_ASSIGNED TASK_:
Using the listing below, print exactly everything from the line with "Report form: the" down to the line with "The cell is", both included, and nothing more.

===== EXCERPTED RECORDS

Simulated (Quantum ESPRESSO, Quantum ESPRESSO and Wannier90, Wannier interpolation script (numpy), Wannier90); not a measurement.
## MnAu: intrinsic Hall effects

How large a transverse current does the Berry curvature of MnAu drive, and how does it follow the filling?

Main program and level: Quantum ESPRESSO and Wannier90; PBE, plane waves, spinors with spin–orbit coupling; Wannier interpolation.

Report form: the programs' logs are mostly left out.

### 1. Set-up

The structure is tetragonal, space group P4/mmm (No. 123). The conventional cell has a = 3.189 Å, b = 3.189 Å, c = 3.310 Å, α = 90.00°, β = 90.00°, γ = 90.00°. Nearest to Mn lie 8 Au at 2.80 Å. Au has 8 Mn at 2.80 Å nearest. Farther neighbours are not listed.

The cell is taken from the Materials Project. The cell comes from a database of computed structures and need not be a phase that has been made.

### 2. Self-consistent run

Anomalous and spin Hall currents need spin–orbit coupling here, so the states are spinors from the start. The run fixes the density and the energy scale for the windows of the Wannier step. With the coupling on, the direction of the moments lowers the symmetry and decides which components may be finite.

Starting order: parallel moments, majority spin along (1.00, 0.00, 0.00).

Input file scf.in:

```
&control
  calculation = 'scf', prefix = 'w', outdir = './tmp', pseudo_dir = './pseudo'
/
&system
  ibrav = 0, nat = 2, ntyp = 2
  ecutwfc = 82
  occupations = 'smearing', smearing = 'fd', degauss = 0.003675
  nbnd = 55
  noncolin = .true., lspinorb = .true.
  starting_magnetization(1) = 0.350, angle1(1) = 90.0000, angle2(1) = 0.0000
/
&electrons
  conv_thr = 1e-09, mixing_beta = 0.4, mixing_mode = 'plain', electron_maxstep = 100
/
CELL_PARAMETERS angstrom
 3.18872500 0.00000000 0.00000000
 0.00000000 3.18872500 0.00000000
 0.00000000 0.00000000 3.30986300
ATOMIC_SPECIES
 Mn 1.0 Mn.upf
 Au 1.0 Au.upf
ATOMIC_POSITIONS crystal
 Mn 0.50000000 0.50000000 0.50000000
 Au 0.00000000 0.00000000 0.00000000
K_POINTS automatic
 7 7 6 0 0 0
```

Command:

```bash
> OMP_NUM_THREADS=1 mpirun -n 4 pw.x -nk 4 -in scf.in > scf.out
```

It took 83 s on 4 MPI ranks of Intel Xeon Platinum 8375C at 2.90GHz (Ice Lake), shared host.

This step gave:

==========

_ANSWER BOX_:
Report form: the programs' logs are mostly left out.

### 1. Set-up

The structure is tetragonal, space group P4/mmm (No. 123). The conventional cell has a = 3.189 Å, b = 3.189 Å, c = 3.310 Å, α = 90.00°, β = 90.00°, γ = 90.00°. Nearest to Mn lie 8 Au at 2.80 Å. Au has 8 Mn at 2.80 Å nearest. Farther neighbours are not listed.

The cell is taken from the Materials Project. The cell comes from a database of computed structures and need not be a phase that has been made.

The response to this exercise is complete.